> [TASK ITEM] Set down, please, without alteration, the lines of the entries below from the first through the one containing "- k-points at the start of the run: 63".

> [THE DATA]
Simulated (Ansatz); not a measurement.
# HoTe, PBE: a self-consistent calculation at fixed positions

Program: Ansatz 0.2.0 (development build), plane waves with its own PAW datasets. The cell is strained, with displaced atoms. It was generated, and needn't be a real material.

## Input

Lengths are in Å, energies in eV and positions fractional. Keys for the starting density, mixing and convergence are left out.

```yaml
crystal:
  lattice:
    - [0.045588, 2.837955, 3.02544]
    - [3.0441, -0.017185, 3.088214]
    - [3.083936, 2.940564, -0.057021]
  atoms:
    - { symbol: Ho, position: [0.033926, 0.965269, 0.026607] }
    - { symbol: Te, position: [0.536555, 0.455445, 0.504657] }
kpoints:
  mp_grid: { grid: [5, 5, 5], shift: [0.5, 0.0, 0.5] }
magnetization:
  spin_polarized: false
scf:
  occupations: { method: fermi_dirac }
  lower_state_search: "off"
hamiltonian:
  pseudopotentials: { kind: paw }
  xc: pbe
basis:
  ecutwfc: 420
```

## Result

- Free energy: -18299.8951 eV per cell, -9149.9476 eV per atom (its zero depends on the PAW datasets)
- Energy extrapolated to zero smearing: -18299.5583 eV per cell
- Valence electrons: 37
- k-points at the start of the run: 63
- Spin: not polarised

> [EXERCISE RESPONSE]
Simulated (Ansatz); not a measurement.
# HoTe, PBE: a self-consistent calculation at fixed positions

Program: Ansatz 0.2.0 (development build), plane waves with its own PAW datasets. The cell is strained, with displaced atoms. It was generated, and needn't be a real material.

## Input

Lengths are in Å, energies in eV and positions fractional. Keys for the starting density, mixing and convergence are left out.

```yaml
crystal:
  lattice:
    - [0.045588, 2.837955, 3.02544]
    - [3.0441, -0.017185, 3.088214]
    - [3.083936, 2.940564, -0.057021]
  atoms:
    - { symbol: Ho, position: [0.033926, 0.965269, 0.026607] }
    - { symbol: Te, position: [0.536555, 0.455445, 0.504657] }
kpoints:
  mp_grid: { grid: [5, 5, 5], shift: [0.5, 0.0, 0.5] }
magnetization:
  spin_polarized: false
scf:
  occupations: { method: fermi_dirac }
  lower_state_search: "off"
hamiltonian:
  pseudopotentials: { kind: paw }
  xc: pbe
basis:
  ecutwfc: 420
```

## Result

- Free energy: -18299.8951 eV per cell, -9149.9476 eV per atom (its zero depends on the PAW datasets)
- Energy extrapolated to zero smearing: -18299.5583 eV per cell
- Valence electrons: 37
- k-points at the start of the run: 63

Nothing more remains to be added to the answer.